* **Extracted records**:
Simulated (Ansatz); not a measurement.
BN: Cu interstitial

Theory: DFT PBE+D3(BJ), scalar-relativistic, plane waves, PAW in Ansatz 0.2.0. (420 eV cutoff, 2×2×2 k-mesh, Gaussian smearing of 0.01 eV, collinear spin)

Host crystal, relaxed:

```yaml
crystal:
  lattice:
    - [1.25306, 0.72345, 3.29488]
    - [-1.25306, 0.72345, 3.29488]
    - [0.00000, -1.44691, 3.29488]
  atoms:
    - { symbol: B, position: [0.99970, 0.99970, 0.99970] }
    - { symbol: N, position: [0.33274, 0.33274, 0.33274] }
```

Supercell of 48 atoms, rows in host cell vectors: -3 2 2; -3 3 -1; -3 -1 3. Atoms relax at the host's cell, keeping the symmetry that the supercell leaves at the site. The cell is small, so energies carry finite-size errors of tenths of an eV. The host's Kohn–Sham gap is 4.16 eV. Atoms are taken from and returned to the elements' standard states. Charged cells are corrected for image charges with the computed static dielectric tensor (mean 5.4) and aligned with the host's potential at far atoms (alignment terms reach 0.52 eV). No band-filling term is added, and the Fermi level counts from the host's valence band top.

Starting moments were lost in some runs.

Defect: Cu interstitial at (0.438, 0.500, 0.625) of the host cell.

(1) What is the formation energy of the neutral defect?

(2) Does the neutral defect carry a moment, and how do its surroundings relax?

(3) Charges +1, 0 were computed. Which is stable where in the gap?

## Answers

* **Work item**: The stretch of entries above that starts with the line containing "(1) What is" and goes on through the line containing "(3) Charges +1, 0" is to be transcribed exactly, and no other line is to be transcribed.

* **Your response**:
(1) What is the formation energy of the neutral defect?

(2) Does the neutral defect carry a moment, and how do its surroundings relax?

(3) Charges +1, 0 were computed. Which is stable where in the gap?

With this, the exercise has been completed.